**Exercise:** Extract exactly those lines that lie between the start of the material and the line with "- Free energy: -40076.7540", including both boundary lines and no others.

== == ==
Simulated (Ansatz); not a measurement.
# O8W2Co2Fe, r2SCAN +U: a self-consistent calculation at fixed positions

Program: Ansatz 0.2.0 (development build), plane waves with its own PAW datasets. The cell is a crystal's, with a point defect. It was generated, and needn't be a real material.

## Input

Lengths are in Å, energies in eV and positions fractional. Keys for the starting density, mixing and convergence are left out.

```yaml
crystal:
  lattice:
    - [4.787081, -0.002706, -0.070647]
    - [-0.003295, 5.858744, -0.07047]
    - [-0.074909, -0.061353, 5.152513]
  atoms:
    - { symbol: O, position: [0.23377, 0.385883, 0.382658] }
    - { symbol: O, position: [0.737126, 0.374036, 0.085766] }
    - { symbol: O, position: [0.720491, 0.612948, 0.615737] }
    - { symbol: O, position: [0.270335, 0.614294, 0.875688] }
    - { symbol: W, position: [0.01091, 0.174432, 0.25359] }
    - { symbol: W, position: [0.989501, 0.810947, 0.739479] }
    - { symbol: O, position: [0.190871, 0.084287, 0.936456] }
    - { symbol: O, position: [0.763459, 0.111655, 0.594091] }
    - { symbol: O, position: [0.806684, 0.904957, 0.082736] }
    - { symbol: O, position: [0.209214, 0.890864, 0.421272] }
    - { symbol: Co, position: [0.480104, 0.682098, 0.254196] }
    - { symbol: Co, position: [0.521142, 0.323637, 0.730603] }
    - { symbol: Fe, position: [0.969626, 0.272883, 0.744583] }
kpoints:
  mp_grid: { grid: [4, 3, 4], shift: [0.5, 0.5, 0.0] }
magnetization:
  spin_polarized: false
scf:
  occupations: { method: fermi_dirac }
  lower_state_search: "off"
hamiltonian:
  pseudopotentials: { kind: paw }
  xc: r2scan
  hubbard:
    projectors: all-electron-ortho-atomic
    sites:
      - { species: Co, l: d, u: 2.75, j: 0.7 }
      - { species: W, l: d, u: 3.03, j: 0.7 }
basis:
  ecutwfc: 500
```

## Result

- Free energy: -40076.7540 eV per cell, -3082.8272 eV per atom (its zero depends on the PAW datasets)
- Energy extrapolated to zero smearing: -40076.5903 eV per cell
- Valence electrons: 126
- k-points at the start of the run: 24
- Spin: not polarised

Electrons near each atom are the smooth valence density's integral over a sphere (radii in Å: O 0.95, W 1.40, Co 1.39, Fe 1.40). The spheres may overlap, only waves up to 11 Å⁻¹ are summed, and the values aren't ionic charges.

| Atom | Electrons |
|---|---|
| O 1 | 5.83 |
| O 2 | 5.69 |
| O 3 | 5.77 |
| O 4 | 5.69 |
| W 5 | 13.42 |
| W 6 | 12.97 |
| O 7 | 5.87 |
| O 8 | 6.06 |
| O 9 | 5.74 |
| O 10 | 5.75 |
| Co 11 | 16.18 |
== == ==

**Answer section:**
Simulated (Ansatz); not a measurement.
# O8W2Co2Fe, r2SCAN +U: a self-consistent calculation at fixed positions

Program: Ansatz 0.2.0 (development build), plane waves with its own PAW datasets. The cell is a crystal's, with a point defect. It was generated, and needn't be a real material.

## Input

Lengths are in Å, energies in eV and positions fractional. Keys for the starting density, mixing and convergence are left out.

```yaml
crystal:
  lattice:
    - [4.787081, -0.002706, -0.070647]
    - [-0.003295, 5.858744, -0.07047]
    - [-0.074909, -0.061353, 5.152513]
  atoms:
    - { symbol: O, position: [0.23377, 0.385883, 0.382658] }
    - { symbol: O, position: [0.737126, 0.374036, 0.085766] }
    - { symbol: O, position: [0.720491, 0.612948, 0.615737] }
    - { symbol: O, position: [0.270335, 0.614294, 0.875688] }
    - { symbol: W, position: [0.01091, 0.174432, 0.25359] }
    - { symbol: W, position: [0.989501, 0.810947, 0.739479] }
    - { symbol: O, position: [0.190871, 0.084287, 0.936456] }
    - { symbol: O, position: [0.763459, 0.111655, 0.594091] }
    - { symbol: O, position: [0.806684, 0.904957, 0.082736] }
    - { symbol: O, position: [0.209214, 0.890864, 0.421272] }
    - { symbol: Co, position: [0.480104, 0.682098, 0.254196] }
    - { symbol: Co, position: [0.521142, 0.323637, 0.730603] }
    - { symbol: Fe, position: [0.969626, 0.272883, 0.744583] }
kpoints:
  mp_grid: { grid: [4, 3, 4], shift: [0.5, 0.5, 0.0] }
magnetization:
  spin_polarized: false
scf:
  occupations: { method: fermi_dirac }
  lower_state_search: "off"
hamiltonian:
  pseudopotentials: { kind: paw }
  xc: r2scan
  hubbard:
    projectors: all-electron-ortho-atomic
    sites:
      - { species: Co, l: d, u: 2.75, j: 0.7 }
      - { species: W, l: d, u: 3.03, j: 0.7 }
basis:
  ecutwfc: 500
```

## Result

- Free energy: -40076.7540 eV per cell, -3082.8272 eV per atom (its zero depends on the PAW datasets)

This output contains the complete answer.